Assignment:
From the first line to the last, copy the material exactly.

______
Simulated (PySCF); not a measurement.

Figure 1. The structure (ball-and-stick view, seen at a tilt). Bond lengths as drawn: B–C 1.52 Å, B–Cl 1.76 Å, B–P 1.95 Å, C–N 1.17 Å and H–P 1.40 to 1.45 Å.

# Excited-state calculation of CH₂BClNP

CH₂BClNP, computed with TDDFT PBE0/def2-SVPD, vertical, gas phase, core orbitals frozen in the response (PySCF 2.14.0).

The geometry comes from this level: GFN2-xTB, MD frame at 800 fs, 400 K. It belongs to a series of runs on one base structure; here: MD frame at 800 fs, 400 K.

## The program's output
______

Answer box:
Simulated (PySCF); not a measurement.

Figure 1. The structure (ball-and-stick view, seen at a tilt). Bond lengths as drawn: B–C 1.52 Å, B–Cl 1.76 Å, B–P 1.95 Å, C–N 1.17 Å and H–P 1.40 to 1.45 Å.

# Excited-state calculation of CH₂BClNP

CH₂BClNP, computed with TDDFT PBE0/def2-SVPD, vertical, gas phase, core orbitals frozen in the response (PySCF 2.14.0).

The geometry comes from this level: GFN2-xTB, MD frame at 800 fs, 400 K. It belongs to a series of runs on one base structure; here: MD frame at 800 fs, 400 K.

## The program's output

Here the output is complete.